═══ Entries shown ═══

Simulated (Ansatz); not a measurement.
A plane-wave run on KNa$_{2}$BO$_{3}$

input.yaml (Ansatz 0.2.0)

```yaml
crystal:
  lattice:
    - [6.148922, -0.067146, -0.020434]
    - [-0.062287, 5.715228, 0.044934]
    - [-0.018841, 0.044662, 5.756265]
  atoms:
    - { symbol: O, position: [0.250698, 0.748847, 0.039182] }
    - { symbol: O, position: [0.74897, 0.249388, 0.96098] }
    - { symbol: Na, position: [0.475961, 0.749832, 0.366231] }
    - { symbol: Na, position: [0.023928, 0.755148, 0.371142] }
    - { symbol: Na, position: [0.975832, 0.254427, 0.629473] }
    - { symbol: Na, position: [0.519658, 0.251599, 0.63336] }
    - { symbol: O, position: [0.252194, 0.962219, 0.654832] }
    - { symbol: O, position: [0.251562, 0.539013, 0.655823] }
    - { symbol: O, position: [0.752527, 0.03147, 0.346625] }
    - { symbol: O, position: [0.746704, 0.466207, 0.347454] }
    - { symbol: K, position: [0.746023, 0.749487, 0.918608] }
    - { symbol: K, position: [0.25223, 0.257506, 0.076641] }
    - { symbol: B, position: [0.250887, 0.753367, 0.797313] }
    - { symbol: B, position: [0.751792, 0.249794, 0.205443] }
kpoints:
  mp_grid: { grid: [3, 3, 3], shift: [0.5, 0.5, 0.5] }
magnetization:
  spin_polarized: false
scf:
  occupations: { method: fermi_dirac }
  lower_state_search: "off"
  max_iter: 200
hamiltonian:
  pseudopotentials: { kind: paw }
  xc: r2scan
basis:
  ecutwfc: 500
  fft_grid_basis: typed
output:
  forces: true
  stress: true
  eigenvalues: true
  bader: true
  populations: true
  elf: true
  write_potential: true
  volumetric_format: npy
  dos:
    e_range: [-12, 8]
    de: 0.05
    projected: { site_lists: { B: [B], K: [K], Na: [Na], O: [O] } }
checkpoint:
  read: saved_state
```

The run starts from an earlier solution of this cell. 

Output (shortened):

═══

> **Work item**: With the line containing "The run starts" as the last one, please set down exactly the lines of the records above from their very first line, and nothing more.

> **Your solution**:
Simulated (Ansatz); not a measurement.
A plane-wave run on KNa$_{2}$BO$_{3}$

input.yaml (Ansatz 0.2.0)

```yaml
crystal:
  lattice:
    - [6.148922, -0.067146, -0.020434]
    - [-0.062287, 5.715228, 0.044934]
    - [-0.018841, 0.044662, 5.756265]
  atoms:
    - { symbol: O, position: [0.250698, 0.748847, 0.039182] }
    - { symbol: O, position: [0.74897, 0.249388, 0.96098] }
    - { symbol: Na, position: [0.475961, 0.749832, 0.366231] }
    - { symbol: Na, position: [0.023928, 0.755148, 0.371142] }
    - { symbol: Na, position: [0.975832, 0.254427, 0.629473] }
    - { symbol: Na, position: [0.519658, 0.251599, 0.63336] }
    - { symbol: O, position: [0.252194, 0.962219, 0.654832] }
    - { symbol: O, position: [0.251562, 0.539013, 0.655823] }
    - { symbol: O, position: [0.752527, 0.03147, 0.346625] }
    - { symbol: O, position: [0.746704, 0.466207, 0.347454] }
    - { symbol: K, position: [0.746023, 0.749487, 0.918608] }
    - { symbol: K, position: [0.25223, 0.257506, 0.076641] }
    - { symbol: B, position: [0.250887, 0.753367, 0.797313] }
    - { symbol: B, position: [0.751792, 0.249794, 0.205443] }
kpoints:
  mp_grid: { grid: [3, 3, 3], shift: [0.5, 0.5, 0.5] }
magnetization:
  spin_polarized: false
scf:
  occupations: { method: fermi_dirac }
  lower_state_search: "off"
  max_iter: 200
hamiltonian:
  pseudopotentials: { kind: paw }
  xc: r2scan
basis:
  ecutwfc: 500
  fft_grid_basis: typed
output:
  forces: true
  stress: true
  eigenvalues: true
  bader: true
  populations: true
  elf: true
  write_potential: true
  volumetric_format: npy
  dos:
    e_range: [-12, 8]
    de: 0.05
    projected: { site_lists: { B: [B], K: [K], Na: [Na], O: [O] } }
checkpoint:
  read: saved_state
```

The run starts from an earlier solution of this cell. 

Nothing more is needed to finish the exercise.